Entries provided
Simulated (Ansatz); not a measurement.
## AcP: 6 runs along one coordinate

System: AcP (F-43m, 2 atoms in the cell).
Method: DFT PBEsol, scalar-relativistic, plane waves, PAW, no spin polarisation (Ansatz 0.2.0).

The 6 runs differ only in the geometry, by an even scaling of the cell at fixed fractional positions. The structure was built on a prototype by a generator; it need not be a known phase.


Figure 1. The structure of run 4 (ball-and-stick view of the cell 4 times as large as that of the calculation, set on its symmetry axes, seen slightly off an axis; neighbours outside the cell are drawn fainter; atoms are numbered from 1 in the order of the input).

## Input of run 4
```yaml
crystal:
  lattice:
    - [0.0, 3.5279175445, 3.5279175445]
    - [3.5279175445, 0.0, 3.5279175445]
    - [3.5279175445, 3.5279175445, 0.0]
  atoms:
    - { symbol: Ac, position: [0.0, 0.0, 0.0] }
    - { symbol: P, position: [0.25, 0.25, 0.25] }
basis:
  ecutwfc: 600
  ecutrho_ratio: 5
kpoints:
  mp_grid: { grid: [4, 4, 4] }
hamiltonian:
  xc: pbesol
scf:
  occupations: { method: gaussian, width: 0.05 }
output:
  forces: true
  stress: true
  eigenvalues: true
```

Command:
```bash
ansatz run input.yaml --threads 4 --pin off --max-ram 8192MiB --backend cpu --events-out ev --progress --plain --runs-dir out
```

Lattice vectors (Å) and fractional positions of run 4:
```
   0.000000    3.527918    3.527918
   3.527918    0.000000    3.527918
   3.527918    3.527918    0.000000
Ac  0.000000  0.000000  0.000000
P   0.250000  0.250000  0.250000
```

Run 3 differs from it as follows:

Required action
Whatever lines appear above, reproduce every one of them exactly.

Exercise answer
Simulated (Ansatz); not a measurement.
## AcP: 6 runs along one coordinate

System: AcP (F-43m, 2 atoms in the cell).
Method: DFT PBEsol, scalar-relativistic, plane waves, PAW, no spin polarisation (Ansatz 0.2.0).

The 6 runs differ only in the geometry, by an even scaling of the cell at fixed fractional positions. The structure was built on a prototype by a generator; it need not be a known phase.


Figure 1. The structure of run 4 (ball-and-stick view of the cell 4 times as large as that of the calculation, set on its symmetry axes, seen slightly off an axis; neighbours outside the cell are drawn fainter; atoms are numbered from 1 in the order of the input).

## Input of run 4
```yaml
crystal:
  lattice:
    - [0.0, 3.5279175445, 3.5279175445]
    - [3.5279175445, 0.0, 3.5279175445]
    - [3.5279175445, 3.5279175445, 0.0]
  atoms:
    - { symbol: Ac, position: [0.0, 0.0, 0.0] }
    - { symbol: P, position: [0.25, 0.25, 0.25] }
basis:
  ecutwfc: 600
  ecutrho_ratio: 5
kpoints:
  mp_grid: { grid: [4, 4, 4] }
hamiltonian:
  xc: pbesol
scf:
  occupations: { method: gaussian, width: 0.05 }
output:
  forces: true
  stress: true
  eigenvalues: true
```

Command:
```bash
ansatz run input.yaml --threads 4 --pin off --max-ram 8192MiB --backend cpu --events-out ev --progress --plain --runs-dir out
```

Lattice vectors (Å) and fractional positions of run 4:
```
   0.000000    3.527918    3.527918
   3.527918    0.000000    3.527918
   3.527918    3.527918    0.000000
Ac  0.000000  0.000000  0.000000
P   0.250000  0.250000  0.250000
```

Run 3 differs from it as follows:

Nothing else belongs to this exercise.